- _TASK ITEM_
Please return all of the data exactly as written.

[[ INFORMATION SHOWN, beginning ]]
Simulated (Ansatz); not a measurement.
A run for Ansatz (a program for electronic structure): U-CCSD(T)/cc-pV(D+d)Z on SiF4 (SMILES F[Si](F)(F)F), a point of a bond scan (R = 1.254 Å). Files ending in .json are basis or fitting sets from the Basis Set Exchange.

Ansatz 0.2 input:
[[ INFORMATION SHOWN, end ]]

- _EXPECTED ANSWER_
Simulated (Ansatz); not a measurement.
A run for Ansatz (a program for electronic structure): U-CCSD(T)/cc-pV(D+d)Z on SiF4 (SMILES F[Si](F)(F)F), a point of a bond scan (R = 1.254 Å). Files ending in .json are basis or fitting sets from the Basis Set Exchange.

Ansatz 0.2 input:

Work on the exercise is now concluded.